*Exercise*. Could you give the data below again, exactly and completely?

╭─ Supplied information

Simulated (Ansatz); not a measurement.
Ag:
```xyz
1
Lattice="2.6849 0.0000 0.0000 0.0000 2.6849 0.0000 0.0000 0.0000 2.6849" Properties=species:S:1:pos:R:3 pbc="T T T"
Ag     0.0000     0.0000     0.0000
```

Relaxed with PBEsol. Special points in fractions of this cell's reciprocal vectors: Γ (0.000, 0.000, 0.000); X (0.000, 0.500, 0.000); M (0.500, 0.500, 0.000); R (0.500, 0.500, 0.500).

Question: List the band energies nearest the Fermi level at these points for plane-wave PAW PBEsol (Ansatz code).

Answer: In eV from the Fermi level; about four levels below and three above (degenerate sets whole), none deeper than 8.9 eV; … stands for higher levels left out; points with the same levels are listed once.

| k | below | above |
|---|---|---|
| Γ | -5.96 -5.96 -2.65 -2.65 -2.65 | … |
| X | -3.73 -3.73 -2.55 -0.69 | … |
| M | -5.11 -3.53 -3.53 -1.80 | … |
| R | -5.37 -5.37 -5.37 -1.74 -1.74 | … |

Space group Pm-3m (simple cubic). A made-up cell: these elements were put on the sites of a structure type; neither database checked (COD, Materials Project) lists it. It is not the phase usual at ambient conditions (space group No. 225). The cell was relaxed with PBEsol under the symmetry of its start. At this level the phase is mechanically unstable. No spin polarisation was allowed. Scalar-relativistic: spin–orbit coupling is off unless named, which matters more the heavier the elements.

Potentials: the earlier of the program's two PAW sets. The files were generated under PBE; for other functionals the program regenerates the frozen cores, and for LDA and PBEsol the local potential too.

╰─

*Written solution*.
Simulated (Ansatz); not a measurement.
Ag:
```xyz
1
Lattice="2.6849 0.0000 0.0000 0.0000 2.6849 0.0000 0.0000 0.0000 2.6849" Properties=species:S:1:pos:R:3 pbc="T T T"
Ag     0.0000     0.0000     0.0000
```

Relaxed with PBEsol. Special points in fractions of this cell's reciprocal vectors: Γ (0.000, 0.000, 0.000); X (0.000, 0.500, 0.000); M (0.500, 0.500, 0.000); R (0.500, 0.500, 0.500).

Question: List the band energies nearest the Fermi level at these points for plane-wave PAW PBEsol (Ansatz code).

Answer: In eV from the Fermi level; about four levels below and three above (degenerate sets whole), none deeper than 8.9 eV; … stands for higher levels left out; points with the same levels are listed once.

| k | below | above |
|---|---|---|
| Γ | -5.96 -5.96 -2.65 -2.65 -2.65 | … |
| X | -3.73 -3.73 -2.55 -0.69 | … |
| M | -5.11 -3.53 -3.53 -1.80 | … |
| R | -5.37 -5.37 -5.37 -1.74 -1.74 | … |

Space group Pm-3m (simple cubic). A made-up cell: these elements were put on the sites of a structure type; neither database checked (COD, Materials Project) lists it. It is not the phase usual at ambient conditions (space group No. 225). The cell was relaxed with PBEsol under the symmetry of its start. At this level the phase is mechanically unstable. No spin polarisation was allowed. Scalar-relativistic: spin–orbit coupling is off unless named, which matters more the heavier the elements.

Potentials: the earlier of the program's two PAW sets. The files were generated under PBE; for other functionals the program regenerates the frozen cores, and for LDA and PBEsol the local potential too.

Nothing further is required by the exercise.